SUPPLIED DATA ▸
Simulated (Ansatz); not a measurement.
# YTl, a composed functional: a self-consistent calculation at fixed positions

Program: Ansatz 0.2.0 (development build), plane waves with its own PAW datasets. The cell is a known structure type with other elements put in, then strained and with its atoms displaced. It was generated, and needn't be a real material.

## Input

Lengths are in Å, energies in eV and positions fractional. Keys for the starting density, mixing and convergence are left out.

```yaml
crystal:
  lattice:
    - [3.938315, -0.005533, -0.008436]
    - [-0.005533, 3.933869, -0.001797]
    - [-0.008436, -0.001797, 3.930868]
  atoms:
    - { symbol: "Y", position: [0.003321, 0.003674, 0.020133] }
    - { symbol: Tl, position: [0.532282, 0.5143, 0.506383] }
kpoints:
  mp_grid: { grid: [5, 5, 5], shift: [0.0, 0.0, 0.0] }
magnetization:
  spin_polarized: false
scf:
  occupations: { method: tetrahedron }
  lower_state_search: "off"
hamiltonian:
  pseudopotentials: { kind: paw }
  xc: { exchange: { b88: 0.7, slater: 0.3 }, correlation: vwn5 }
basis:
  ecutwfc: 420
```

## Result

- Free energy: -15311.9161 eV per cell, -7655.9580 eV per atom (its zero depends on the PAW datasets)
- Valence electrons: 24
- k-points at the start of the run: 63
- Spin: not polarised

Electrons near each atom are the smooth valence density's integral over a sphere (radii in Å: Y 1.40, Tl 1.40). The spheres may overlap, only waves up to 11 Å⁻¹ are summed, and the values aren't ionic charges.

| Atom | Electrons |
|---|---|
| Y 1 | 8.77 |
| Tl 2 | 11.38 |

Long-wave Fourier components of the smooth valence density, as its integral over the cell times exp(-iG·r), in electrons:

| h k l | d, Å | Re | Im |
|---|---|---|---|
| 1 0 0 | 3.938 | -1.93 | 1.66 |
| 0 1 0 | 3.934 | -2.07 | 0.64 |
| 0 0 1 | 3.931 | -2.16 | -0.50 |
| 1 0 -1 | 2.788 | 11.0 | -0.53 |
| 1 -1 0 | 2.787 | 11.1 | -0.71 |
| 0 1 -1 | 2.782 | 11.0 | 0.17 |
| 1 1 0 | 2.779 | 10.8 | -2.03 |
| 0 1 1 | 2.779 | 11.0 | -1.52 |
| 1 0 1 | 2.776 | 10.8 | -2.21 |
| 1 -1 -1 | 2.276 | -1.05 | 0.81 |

WORK INSTRUCTION ▸
Everything from the first line of the data through the line holding "# YTl, a composed" should be output exactly, and no other lines.

PROBLEM SOLUTION ▸
Simulated (Ansatz); not a measurement.
# YTl, a composed functional: a self-consistent calculation at fixed positions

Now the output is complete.